-.-.-
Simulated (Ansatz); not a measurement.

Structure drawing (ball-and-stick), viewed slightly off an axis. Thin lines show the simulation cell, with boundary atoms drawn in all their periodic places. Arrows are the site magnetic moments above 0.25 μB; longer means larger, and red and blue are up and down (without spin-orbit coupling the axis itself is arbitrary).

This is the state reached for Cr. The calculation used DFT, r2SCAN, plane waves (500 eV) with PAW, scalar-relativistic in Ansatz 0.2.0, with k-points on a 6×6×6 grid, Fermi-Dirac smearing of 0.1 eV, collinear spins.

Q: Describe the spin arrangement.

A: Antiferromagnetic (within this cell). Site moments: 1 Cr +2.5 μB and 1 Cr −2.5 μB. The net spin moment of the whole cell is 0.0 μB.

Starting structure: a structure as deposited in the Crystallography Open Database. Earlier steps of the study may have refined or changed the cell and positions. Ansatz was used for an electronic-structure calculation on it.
-.-.-

● **Exercise**:
The listing above should be printed again in full, unchanged.

● **Your solution**:
Simulated (Ansatz); not a measurement.

Structure drawing (ball-and-stick), viewed slightly off an axis. Thin lines show the simulation cell, with boundary atoms drawn in all their periodic places. Arrows are the site magnetic moments above 0.25 μB; longer means larger, and red and blue are up and down (without spin-orbit coupling the axis itself is arbitrary).

This is the state reached for Cr. The calculation used DFT, r2SCAN, plane waves (500 eV) with PAW, scalar-relativistic in Ansatz 0.2.0, with k-points on a 6×6×6 grid, Fermi-Dirac smearing of 0.1 eV, collinear spins.

Q: Describe the spin arrangement.

A: Antiferromagnetic (within this cell). Site moments: 1 Cr +2.5 μB and 1 Cr −2.5 μB. The net spin moment of the whole cell is 0.0 μB.

Starting structure: a structure as deposited in the Crystallography Open Database. Earlier steps of the study may have refined or changed the cell and positions. Ansatz was used for an electronic-structure calculation on it.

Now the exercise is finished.